**ASSIGNMENT:**
An exact repetition of all the entries that follow is required.

**LISTED RECORDS:**
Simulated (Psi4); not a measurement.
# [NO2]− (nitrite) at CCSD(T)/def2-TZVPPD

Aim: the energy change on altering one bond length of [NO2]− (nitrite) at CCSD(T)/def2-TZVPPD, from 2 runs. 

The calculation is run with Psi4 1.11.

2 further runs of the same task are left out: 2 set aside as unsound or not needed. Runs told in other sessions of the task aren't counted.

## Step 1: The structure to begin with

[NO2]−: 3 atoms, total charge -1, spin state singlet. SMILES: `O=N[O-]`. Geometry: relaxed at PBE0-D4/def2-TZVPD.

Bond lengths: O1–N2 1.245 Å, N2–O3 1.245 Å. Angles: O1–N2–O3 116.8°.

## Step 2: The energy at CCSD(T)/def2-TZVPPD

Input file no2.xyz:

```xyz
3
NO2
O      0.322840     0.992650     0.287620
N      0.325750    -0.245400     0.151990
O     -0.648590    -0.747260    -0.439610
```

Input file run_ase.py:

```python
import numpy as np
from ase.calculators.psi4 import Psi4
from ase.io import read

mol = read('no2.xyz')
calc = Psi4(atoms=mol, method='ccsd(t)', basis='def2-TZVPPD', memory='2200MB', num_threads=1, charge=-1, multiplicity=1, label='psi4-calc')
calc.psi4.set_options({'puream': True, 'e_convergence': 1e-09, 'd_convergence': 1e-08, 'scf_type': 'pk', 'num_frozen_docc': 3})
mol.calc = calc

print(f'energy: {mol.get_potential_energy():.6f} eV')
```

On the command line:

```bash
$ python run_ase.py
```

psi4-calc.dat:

**WRITTEN SOLUTION:**
Simulated (Psi4); not a measurement.
# [NO2]− (nitrite) at CCSD(T)/def2-TZVPPD

Aim: the energy change on altering one bond length of [NO2]− (nitrite) at CCSD(T)/def2-TZVPPD, from 2 runs. 

The calculation is run with Psi4 1.11.

2 further runs of the same task are left out: 2 set aside as unsound or not needed. Runs told in other sessions of the task aren't counted.

## Step 1: The structure to begin with

[NO2]−: 3 atoms, total charge -1, spin state singlet. SMILES: `O=N[O-]`. Geometry: relaxed at PBE0-D4/def2-TZVPD.

Bond lengths: O1–N2 1.245 Å, N2–O3 1.245 Å. Angles: O1–N2–O3 116.8°.

## Step 2: The energy at CCSD(T)/def2-TZVPPD

Input file no2.xyz:

```xyz
3
NO2
O      0.322840     0.992650     0.287620
N      0.325750    -0.245400     0.151990
O     -0.648590    -0.747260    -0.439610
```

Input file run_ase.py:

```python
import numpy as np
from ase.calculators.psi4 import Psi4
from ase.io import read

mol = read('no2.xyz')
calc = Psi4(atoms=mol, method='ccsd(t)', basis='def2-TZVPPD', memory='2200MB', num_threads=1, charge=-1, multiplicity=1, label='psi4-calc')
calc.psi4.set_options({'puream': True, 'e_convergence': 1e-09, 'd_convergence': 1e-08, 'scf_type': 'pk', 'num_frozen_docc': 3})
mol.calc = calc

print(f'energy: {mol.get_potential_energy():.6f} eV')
```

On the command line:

```bash
$ python run_ase.py
```

psi4-calc.dat:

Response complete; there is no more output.